## Work order
Please give back the listing exactly as it reads.

++++ Data for review ++++

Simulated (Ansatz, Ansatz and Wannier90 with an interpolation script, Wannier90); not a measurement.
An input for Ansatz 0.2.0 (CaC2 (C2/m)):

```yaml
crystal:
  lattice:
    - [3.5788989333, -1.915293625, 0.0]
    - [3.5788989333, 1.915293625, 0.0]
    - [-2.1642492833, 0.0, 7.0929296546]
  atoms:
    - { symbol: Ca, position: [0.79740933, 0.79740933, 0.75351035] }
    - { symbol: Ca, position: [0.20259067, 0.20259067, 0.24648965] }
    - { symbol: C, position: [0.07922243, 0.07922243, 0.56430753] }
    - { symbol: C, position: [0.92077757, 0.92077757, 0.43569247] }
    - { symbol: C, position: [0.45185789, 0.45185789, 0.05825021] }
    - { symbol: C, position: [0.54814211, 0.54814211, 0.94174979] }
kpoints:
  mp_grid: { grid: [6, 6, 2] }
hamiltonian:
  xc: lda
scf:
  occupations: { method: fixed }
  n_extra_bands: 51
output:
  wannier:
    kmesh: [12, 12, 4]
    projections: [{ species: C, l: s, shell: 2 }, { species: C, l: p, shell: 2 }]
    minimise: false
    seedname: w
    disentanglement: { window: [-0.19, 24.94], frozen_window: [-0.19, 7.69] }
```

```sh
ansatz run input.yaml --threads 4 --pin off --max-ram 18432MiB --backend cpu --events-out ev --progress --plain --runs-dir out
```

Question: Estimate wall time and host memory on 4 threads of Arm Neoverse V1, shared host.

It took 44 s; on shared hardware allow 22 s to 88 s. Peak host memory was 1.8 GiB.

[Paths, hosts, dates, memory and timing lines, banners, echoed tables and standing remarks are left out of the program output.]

++++

## Written reply
Simulated (Ansatz, Ansatz and Wannier90 with an interpolation script, Wannier90); not a measurement.
An input for Ansatz 0.2.0 (CaC2 (C2/m)):

```yaml
crystal:
  lattice:
    - [3.5788989333, -1.915293625, 0.0]
    - [3.5788989333, 1.915293625, 0.0]
    - [-2.1642492833, 0.0, 7.0929296546]
  atoms:
    - { symbol: Ca, position: [0.79740933, 0.79740933, 0.75351035] }
    - { symbol: Ca, position: [0.20259067, 0.20259067, 0.24648965] }
    - { symbol: C, position: [0.07922243, 0.07922243, 0.56430753] }
    - { symbol: C, position: [0.92077757, 0.92077757, 0.43569247] }
    - { symbol: C, position: [0.45185789, 0.45185789, 0.05825021] }
    - { symbol: C, position: [0.54814211, 0.54814211, 0.94174979] }
kpoints:
  mp_grid: { grid: [6, 6, 2] }
hamiltonian:
  xc: lda
scf:
  occupations: { method: fixed }
  n_extra_bands: 51
output:
  wannier:
    kmesh: [12, 12, 4]
    projections: [{ species: C, l: s, shell: 2 }, { species: C, l: p, shell: 2 }]
    minimise: false
    seedname: w
    disentanglement: { window: [-0.19, 24.94], frozen_window: [-0.19, 7.69] }
```

```sh
ansatz run input.yaml --threads 4 --pin off --max-ram 18432MiB --backend cpu --events-out ev --progress --plain --runs-dir out
```

Question: Estimate wall time and host memory on 4 threads of Arm Neoverse V1, shared host.

It took 44 s; on shared hardware allow 22 s to 88 s. Peak host memory was 1.8 GiB.

[Paths, hosts, dates, memory and timing lines, banners, echoed tables and standing remarks are left out of the program output.]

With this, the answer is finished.